Action item ->
Write out, word for word, the first line of the data below and every line after it through the one containing "Output of the".

Data excerpts ->
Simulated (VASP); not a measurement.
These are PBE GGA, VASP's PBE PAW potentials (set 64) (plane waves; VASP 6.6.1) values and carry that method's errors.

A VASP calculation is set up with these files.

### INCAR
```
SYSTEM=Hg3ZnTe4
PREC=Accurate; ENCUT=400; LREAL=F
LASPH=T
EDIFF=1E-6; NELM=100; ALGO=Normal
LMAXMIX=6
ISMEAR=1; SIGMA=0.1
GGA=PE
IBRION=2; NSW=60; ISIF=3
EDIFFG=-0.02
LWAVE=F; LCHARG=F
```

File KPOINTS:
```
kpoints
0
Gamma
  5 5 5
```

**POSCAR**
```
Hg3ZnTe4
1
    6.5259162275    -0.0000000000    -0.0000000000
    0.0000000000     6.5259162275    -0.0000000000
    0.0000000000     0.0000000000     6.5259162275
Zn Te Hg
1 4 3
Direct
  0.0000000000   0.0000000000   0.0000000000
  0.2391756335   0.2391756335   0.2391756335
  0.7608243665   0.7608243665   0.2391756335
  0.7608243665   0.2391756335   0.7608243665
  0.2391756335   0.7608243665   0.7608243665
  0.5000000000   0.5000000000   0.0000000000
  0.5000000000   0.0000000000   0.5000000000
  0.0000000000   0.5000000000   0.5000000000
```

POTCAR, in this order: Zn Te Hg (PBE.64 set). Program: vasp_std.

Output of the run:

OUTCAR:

Exercise solution ->
Simulated (VASP); not a measurement.
These are PBE GGA, VASP's PBE PAW potentials (set 64) (plane waves; VASP 6.6.1) values and carry that method's errors.

A VASP calculation is set up with these files.

### INCAR
```
SYSTEM=Hg3ZnTe4
PREC=Accurate; ENCUT=400; LREAL=F
LASPH=T
EDIFF=1E-6; NELM=100; ALGO=Normal
LMAXMIX=6
ISMEAR=1; SIGMA=0.1
GGA=PE
IBRION=2; NSW=60; ISIF=3
EDIFFG=-0.02
LWAVE=F; LCHARG=F
```

File KPOINTS:
```
kpoints
0
Gamma
  5 5 5
```

**POSCAR**
```
Hg3ZnTe4
1
    6.5259162275    -0.0000000000    -0.0000000000
    0.0000000000     6.5259162275    -0.0000000000
    0.0000000000     0.0000000000     6.5259162275
Zn Te Hg
1 4 3
Direct
  0.0000000000   0.0000000000   0.0000000000
  0.2391756335   0.2391756335   0.2391756335
  0.7608243665   0.7608243665   0.2391756335
  0.7608243665   0.2391756335   0.7608243665
  0.2391756335   0.7608243665   0.7608243665
  0.5000000000   0.5000000000   0.0000000000
  0.5000000000   0.0000000000   0.5000000000
  0.0000000000   0.5000000000   0.5000000000
```

POTCAR, in this order: Zn Te Hg (PBE.64 set). Program: vasp_std.

Output of the run:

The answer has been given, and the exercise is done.